* **Activity**
The full listing should be duplicated word for word.

* **Extracted material**
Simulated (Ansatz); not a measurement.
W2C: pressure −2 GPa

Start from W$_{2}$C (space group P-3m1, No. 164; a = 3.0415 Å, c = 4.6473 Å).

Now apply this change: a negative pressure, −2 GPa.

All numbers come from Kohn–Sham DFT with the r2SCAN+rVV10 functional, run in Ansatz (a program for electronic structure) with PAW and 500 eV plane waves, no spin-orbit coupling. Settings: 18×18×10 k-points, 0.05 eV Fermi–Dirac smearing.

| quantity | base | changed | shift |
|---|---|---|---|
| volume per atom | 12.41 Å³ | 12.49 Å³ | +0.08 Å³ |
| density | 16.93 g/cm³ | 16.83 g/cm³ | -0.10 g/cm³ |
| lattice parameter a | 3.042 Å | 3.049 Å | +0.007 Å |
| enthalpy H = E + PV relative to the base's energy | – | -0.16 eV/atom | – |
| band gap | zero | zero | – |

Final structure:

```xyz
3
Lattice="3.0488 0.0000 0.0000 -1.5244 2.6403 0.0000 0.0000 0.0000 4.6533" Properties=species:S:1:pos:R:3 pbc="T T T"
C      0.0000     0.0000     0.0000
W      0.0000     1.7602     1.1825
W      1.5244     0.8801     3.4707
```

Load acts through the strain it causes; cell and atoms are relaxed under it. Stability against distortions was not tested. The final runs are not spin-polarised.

* **Your response**
Simulated (Ansatz); not a measurement.
W2C: pressure −2 GPa

Start from W$_{2}$C (space group P-3m1, No. 164; a = 3.0415 Å, c = 4.6473 Å).

Now apply this change: a negative pressure, −2 GPa.

All numbers come from Kohn–Sham DFT with the r2SCAN+rVV10 functional, run in Ansatz (a program for electronic structure) with PAW and 500 eV plane waves, no spin-orbit coupling. Settings: 18×18×10 k-points, 0.05 eV Fermi–Dirac smearing.

| quantity | base | changed | shift |
|---|---|---|---|
| volume per atom | 12.41 Å³ | 12.49 Å³ | +0.08 Å³ |
| density | 16.93 g/cm³ | 16.83 g/cm³ | -0.10 g/cm³ |
| lattice parameter a | 3.042 Å | 3.049 Å | +0.007 Å |
| enthalpy H = E + PV relative to the base's energy | – | -0.16 eV/atom | – |
| band gap | zero | zero | – |

Final structure:

```xyz
3
Lattice="3.0488 0.0000 0.0000 -1.5244 2.6403 0.0000 0.0000 0.0000 4.6533" Properties=species:S:1:pos:R:3 pbc="T T T"
C      0.0000     0.0000     0.0000
W      0.0000     1.7602     1.1825
W      1.5244     0.8801     3.4707
```

Load acts through the strain it causes; cell and atoms are relaxed under it. Stability against distortions was not tested. The final runs are not spin-polarised.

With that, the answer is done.